### DATASET RECORDS

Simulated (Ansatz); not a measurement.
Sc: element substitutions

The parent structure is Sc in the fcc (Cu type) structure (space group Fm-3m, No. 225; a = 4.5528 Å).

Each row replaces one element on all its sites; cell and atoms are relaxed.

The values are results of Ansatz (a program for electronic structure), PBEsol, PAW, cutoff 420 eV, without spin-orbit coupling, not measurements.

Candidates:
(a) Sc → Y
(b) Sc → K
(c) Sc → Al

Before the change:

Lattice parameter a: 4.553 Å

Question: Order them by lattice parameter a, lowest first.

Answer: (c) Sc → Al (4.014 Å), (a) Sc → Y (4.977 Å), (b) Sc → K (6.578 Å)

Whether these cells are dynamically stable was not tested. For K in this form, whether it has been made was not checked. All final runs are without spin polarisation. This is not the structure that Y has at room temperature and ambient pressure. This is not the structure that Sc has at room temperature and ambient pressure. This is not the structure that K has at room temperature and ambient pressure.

######

* **WORK INSTRUCTION**:
The required answer is the run of lines above, starting at the line with "Question: Order them" and ending at the line with "Answer: (c) Sc", reproduced exactly with both ends.

* **TASK OUTPUT**:
Question: Order them by lattice parameter a, lowest first.

Answer: (c) Sc → Al (4.014 Å), (a) Sc → Y (4.977 Å), (b) Sc → K (6.578 Å)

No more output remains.